▼▼▼
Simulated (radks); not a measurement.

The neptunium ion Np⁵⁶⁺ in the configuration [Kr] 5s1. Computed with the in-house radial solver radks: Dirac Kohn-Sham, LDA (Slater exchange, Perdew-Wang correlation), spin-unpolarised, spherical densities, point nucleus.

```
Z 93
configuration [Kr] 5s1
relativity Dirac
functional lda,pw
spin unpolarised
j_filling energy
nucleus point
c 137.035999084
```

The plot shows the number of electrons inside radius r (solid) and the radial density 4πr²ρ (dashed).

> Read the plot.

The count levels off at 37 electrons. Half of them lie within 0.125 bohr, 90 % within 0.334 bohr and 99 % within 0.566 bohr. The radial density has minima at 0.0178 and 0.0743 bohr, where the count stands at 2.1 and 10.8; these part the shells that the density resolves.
▲▲▲

Assigned task: Reproduce every record above, word for word.

Written reply:
Simulated (radks); not a measurement.

The neptunium ion Np⁵⁶⁺ in the configuration [Kr] 5s1. Computed with the in-house radial solver radks: Dirac Kohn-Sham, LDA (Slater exchange, Perdew-Wang correlation), spin-unpolarised, spherical densities, point nucleus.

```
Z 93
configuration [Kr] 5s1
relativity Dirac
functional lda,pw
spin unpolarised
j_filling energy
nucleus point
c 137.035999084
```

The plot shows the number of electrons inside radius r (solid) and the radial density 4πr²ρ (dashed).

> Read the plot.

The count levels off at 37 electrons. Half of them lie within 0.125 bohr, 90 % within 0.334 bohr and 99 % within 0.566 bohr. The radial density has minima at 0.0178 and 0.0743 bohr, where the count stands at 2.1 and 10.8; these part the shells that the density resolves.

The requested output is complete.